Every line from the one with "Input for Ansatz" to the one with "Theory: DFT PBEsol, scalar-relativistic, plane", including those two, is to be copied exactly; all other lines of the entries below are left out.

_ _ _ _

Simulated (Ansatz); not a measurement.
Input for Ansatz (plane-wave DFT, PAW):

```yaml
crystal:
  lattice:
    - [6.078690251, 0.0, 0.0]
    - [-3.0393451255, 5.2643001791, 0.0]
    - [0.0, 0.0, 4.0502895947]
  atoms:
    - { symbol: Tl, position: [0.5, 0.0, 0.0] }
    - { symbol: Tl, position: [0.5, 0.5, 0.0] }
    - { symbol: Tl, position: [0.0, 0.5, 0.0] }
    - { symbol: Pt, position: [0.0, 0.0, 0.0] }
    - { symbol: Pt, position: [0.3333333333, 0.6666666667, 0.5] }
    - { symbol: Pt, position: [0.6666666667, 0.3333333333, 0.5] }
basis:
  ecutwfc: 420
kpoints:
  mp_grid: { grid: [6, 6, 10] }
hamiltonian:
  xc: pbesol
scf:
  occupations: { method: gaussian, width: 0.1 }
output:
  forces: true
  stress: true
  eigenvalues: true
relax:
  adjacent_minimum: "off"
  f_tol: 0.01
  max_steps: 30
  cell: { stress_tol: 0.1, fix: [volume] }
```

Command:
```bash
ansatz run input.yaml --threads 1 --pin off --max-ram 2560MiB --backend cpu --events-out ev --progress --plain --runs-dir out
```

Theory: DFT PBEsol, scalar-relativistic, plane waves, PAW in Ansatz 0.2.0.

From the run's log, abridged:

_ _ _ _

[RESPONSE AREA]
Input for Ansatz (plane-wave DFT, PAW):

```yaml
crystal:
  lattice:
    - [6.078690251, 0.0, 0.0]
    - [-3.0393451255, 5.2643001791, 0.0]
    - [0.0, 0.0, 4.0502895947]
  atoms:
    - { symbol: Tl, position: [0.5, 0.0, 0.0] }
    - { symbol: Tl, position: [0.5, 0.5, 0.0] }
    - { symbol: Tl, position: [0.0, 0.5, 0.0] }
    - { symbol: Pt, position: [0.0, 0.0, 0.0] }
    - { symbol: Pt, position: [0.3333333333, 0.6666666667, 0.5] }
    - { symbol: Pt, position: [0.6666666667, 0.3333333333, 0.5] }
basis:
  ecutwfc: 420
kpoints:
  mp_grid: { grid: [6, 6, 10] }
hamiltonian:
  xc: pbesol
scf:
  occupations: { method: gaussian, width: 0.1 }
output:
  forces: true
  stress: true
  eigenvalues: true
relax:
  adjacent_minimum: "off"
  f_tol: 0.01
  max_steps: 30
  cell: { stress_tol: 0.1, fix: [volume] }
```

Command:
```bash
ansatz run input.yaml --threads 1 --pin off --max-ram 2560MiB --backend cpu --events-out ev --progress --plain --runs-dir out
```

Theory: DFT PBEsol, scalar-relativistic, plane waves, PAW in Ansatz 0.2.0.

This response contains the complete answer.